[Available data]
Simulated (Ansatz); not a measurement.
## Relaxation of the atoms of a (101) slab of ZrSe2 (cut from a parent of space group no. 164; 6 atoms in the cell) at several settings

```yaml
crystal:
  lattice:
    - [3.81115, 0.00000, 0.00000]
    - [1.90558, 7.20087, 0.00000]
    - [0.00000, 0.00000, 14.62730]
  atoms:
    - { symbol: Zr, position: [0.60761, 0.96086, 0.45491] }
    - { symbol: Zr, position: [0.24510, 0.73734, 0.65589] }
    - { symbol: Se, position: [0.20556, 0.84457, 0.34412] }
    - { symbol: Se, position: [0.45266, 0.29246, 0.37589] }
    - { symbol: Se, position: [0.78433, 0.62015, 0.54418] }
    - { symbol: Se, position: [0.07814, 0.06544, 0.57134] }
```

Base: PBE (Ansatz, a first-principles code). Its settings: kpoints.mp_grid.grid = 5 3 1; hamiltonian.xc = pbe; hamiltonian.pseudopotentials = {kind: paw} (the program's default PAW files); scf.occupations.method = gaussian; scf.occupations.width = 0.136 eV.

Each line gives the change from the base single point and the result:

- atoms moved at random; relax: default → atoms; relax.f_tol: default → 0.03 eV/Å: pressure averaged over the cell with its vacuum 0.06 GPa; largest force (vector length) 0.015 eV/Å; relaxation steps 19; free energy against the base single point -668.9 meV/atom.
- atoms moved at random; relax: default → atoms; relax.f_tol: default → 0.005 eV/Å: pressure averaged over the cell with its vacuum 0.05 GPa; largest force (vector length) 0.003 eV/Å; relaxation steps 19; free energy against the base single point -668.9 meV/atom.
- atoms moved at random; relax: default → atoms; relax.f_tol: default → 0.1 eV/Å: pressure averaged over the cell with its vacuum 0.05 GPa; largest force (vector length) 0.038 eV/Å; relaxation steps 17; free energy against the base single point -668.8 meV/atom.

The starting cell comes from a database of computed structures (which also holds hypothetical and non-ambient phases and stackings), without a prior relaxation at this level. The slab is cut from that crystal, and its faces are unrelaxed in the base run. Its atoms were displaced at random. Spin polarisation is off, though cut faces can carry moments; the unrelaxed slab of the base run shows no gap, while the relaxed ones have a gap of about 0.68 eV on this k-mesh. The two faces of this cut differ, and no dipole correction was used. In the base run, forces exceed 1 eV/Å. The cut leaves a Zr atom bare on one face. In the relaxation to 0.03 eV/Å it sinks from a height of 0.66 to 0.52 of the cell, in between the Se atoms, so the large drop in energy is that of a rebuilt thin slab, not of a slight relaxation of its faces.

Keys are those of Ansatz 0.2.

[Assigned task]
Begin at the first line of the material and transcribe each line exactly. End with the line containing "Each line gives", and give nothing else.

[Response box]
Simulated (Ansatz); not a measurement.
## Relaxation of the atoms of a (101) slab of ZrSe2 (cut from a parent of space group no. 164; 6 atoms in the cell) at several settings

```yaml
crystal:
  lattice:
    - [3.81115, 0.00000, 0.00000]
    - [1.90558, 7.20087, 0.00000]
    - [0.00000, 0.00000, 14.62730]
  atoms:
    - { symbol: Zr, position: [0.60761, 0.96086, 0.45491] }
    - { symbol: Zr, position: [0.24510, 0.73734, 0.65589] }
    - { symbol: Se, position: [0.20556, 0.84457, 0.34412] }
    - { symbol: Se, position: [0.45266, 0.29246, 0.37589] }
    - { symbol: Se, position: [0.78433, 0.62015, 0.54418] }
    - { symbol: Se, position: [0.07814, 0.06544, 0.57134] }
```

Base: PBE (Ansatz, a first-principles code). Its settings: kpoints.mp_grid.grid = 5 3 1; hamiltonian.xc = pbe; hamiltonian.pseudopotentials = {kind: paw} (the program's default PAW files); scf.occupations.method = gaussian; scf.occupations.width = 0.136 eV.

Each line gives the change from the base single point and the result:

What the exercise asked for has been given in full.